◆ Recorded information
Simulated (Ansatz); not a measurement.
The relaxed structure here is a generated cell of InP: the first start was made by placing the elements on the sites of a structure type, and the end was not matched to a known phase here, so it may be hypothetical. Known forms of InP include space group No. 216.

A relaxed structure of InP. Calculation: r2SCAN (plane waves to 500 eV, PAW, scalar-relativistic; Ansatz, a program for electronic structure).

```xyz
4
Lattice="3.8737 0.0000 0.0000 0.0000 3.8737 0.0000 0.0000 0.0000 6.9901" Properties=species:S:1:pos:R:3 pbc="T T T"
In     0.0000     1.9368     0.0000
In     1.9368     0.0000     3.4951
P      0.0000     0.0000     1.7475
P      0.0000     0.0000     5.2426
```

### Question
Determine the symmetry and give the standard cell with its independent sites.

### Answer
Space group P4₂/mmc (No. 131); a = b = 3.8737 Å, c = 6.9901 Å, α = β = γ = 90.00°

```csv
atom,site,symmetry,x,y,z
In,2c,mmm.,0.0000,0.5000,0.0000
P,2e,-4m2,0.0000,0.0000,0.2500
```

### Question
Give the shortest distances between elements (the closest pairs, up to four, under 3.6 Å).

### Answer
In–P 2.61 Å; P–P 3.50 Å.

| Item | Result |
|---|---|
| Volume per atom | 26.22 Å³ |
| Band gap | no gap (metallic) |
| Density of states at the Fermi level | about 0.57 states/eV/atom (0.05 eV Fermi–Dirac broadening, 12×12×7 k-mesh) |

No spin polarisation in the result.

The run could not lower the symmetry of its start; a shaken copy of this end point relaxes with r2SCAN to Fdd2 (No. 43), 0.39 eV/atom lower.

◆ Work item
Return exactly the leading lines of the listing, stopping after the line in which "No spin polarisation in the result." occurs.

◆ Task solution
Simulated (Ansatz); not a measurement.
The relaxed structure here is a generated cell of InP: the first start was made by placing the elements on the sites of a structure type, and the end was not matched to a known phase here, so it may be hypothetical. Known forms of InP include space group No. 216.

A relaxed structure of InP. Calculation: r2SCAN (plane waves to 500 eV, PAW, scalar-relativistic; Ansatz, a program for electronic structure).

```xyz
4
Lattice="3.8737 0.0000 0.0000 0.0000 3.8737 0.0000 0.0000 0.0000 6.9901" Properties=species:S:1:pos:R:3 pbc="T T T"
In     0.0000     1.9368     0.0000
In     1.9368     0.0000     3.4951
P      0.0000     0.0000     1.7475
P      0.0000     0.0000     5.2426
```

### Question
Determine the symmetry and give the standard cell with its independent sites.

### Answer
Space group P4₂/mmc (No. 131); a = b = 3.8737 Å, c = 6.9901 Å, α = β = γ = 90.00°

```csv
atom,site,symmetry,x,y,z
In,2c,mmm.,0.0000,0.5000,0.0000
P,2e,-4m2,0.0000,0.0000,0.2500
```

### Question
Give the shortest distances between elements (the closest pairs, up to four, under 3.6 Å).

### Answer
In–P 2.61 Å; P–P 3.50 Å.

| Item | Result |
|---|---|
| Volume per atom | 26.22 Å³ |
| Band gap | no gap (metallic) |
| Density of states at the Fermi level | about 0.57 states/eV/atom (0.05 eV Fermi–Dirac broadening, 12×12×7 k-mesh) |

No spin polarisation in the result.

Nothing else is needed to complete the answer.